Write out, from the entries below, exactly the lines that run between the lines holding "The job: settings" and "Method: delta-SCF UKS", inclusive, and stop there.

════════

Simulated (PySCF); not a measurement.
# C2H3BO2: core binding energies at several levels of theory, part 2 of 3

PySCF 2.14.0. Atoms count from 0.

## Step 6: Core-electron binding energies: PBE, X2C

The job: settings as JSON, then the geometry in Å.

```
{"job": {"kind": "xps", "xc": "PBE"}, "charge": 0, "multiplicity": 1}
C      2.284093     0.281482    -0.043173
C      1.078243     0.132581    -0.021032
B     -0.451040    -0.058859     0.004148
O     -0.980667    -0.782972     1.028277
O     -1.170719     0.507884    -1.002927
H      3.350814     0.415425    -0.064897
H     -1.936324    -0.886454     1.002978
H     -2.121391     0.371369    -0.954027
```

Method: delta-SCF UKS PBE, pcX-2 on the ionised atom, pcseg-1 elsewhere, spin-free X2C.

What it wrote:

════════

§ TASK RESULT
The job: settings as JSON, then the geometry in Å.

```
{"job": {"kind": "xps", "xc": "PBE"}, "charge": 0, "multiplicity": 1}
C      2.284093     0.281482    -0.043173
C      1.078243     0.132581    -0.021032
B     -0.451040    -0.058859     0.004148
O     -0.980667    -0.782972     1.028277
O     -1.170719     0.507884    -1.002927
H      3.350814     0.415425    -0.064897
H     -1.936324    -0.886454     1.002978
H     -2.121391     0.371369    -0.954027
```

Method: delta-SCF UKS PBE, pcX-2 on the ionised atom, pcseg-1 elsewhere, spin-free X2C.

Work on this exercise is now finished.